▶ REQUIRED ACTION: Look through the data below for the line with "- Energy extrapolated" and the line with "Atom | Electrons |", then output those two and all lines in between, exactly as written.

▶ RECORD EXTRACTS:
%%
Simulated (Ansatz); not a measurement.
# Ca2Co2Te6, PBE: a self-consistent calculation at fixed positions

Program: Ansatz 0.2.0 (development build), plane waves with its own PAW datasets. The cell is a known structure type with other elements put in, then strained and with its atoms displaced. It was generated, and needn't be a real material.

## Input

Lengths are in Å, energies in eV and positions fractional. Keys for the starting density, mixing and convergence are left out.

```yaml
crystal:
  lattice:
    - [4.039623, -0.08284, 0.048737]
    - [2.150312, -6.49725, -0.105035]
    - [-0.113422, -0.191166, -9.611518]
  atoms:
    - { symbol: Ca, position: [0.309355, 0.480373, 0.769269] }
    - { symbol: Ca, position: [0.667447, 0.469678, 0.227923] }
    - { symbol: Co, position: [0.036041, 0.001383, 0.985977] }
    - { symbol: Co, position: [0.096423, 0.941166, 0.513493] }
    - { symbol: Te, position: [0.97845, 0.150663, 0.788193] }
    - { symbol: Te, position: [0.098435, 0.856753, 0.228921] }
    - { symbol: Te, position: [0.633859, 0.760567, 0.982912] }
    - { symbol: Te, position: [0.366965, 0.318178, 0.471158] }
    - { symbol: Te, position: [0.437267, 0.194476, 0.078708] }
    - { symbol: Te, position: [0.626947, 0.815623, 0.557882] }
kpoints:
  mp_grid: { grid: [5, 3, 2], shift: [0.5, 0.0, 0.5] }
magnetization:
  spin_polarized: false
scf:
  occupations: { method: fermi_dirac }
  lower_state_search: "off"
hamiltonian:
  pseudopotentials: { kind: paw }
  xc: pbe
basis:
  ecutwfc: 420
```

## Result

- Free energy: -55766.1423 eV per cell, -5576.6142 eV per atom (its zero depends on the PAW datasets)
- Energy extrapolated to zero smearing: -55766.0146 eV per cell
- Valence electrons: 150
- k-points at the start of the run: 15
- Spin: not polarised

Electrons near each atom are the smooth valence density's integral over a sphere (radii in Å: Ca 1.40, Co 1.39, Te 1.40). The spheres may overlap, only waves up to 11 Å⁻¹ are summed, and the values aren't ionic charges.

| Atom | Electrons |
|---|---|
%%

▶ SOLUTION:
- Energy extrapolated to zero smearing: -55766.0146 eV per cell
- Valence electrons: 150
- k-points at the start of the run: 15
- Spin: not polarised

Electrons near each atom are the smooth valence density's integral over a sphere (radii in Å: Ca 1.40, Co 1.39, Te 1.40). The spheres may overlap, only waves up to 11 Å⁻¹ are summed, and the values aren't ionic charges.

| Atom | Electrons |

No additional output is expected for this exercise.